Input data -
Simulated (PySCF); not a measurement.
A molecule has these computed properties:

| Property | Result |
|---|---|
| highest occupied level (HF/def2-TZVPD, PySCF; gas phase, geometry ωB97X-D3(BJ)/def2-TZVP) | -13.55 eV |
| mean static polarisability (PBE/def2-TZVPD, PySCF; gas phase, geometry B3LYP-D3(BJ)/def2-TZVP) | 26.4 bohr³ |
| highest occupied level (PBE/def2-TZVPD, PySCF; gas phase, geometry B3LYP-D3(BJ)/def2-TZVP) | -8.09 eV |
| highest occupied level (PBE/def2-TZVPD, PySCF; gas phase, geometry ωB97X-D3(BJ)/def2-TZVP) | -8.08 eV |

Work order -
Could you retype each record exactly as it appears?

Exercise result -
Simulated (PySCF); not a measurement.
A molecule has these computed properties:

| Property | Result |
|---|---|
| highest occupied level (HF/def2-TZVPD, PySCF; gas phase, geometry ωB97X-D3(BJ)/def2-TZVP) | -13.55 eV |
| mean static polarisability (PBE/def2-TZVPD, PySCF; gas phase, geometry B3LYP-D3(BJ)/def2-TZVP) | 26.4 bohr³ |
| highest occupied level (PBE/def2-TZVPD, PySCF; gas phase, geometry B3LYP-D3(BJ)/def2-TZVP) | -8.09 eV |
| highest occupied level (PBE/def2-TZVPD, PySCF; gas phase, geometry ωB97X-D3(BJ)/def2-TZVP) | -8.08 eV |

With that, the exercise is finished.